Task item:
Extract, unchanged, each line of the listing below from its first line through the line that contains "What the job", inclusive, and nothing else.

*-*-*

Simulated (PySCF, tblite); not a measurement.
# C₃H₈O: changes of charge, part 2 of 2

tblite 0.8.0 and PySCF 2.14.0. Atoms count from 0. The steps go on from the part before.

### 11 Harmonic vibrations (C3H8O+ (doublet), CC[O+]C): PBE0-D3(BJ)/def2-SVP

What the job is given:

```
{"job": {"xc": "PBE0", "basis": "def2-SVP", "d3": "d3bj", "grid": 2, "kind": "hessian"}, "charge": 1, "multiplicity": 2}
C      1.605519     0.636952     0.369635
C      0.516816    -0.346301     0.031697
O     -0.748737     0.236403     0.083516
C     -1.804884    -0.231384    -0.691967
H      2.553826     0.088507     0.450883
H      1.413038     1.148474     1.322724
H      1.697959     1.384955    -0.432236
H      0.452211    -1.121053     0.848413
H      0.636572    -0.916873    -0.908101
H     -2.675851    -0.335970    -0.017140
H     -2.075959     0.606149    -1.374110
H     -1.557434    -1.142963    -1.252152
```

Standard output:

*-*-*

Answer area:
Simulated (PySCF, tblite); not a measurement.
# C₃H₈O: changes of charge, part 2 of 2

tblite 0.8.0 and PySCF 2.14.0. Atoms count from 0. The steps go on from the part before.

### 11 Harmonic vibrations (C3H8O+ (doublet), CC[O+]C): PBE0-D3(BJ)/def2-SVP

What the job is given:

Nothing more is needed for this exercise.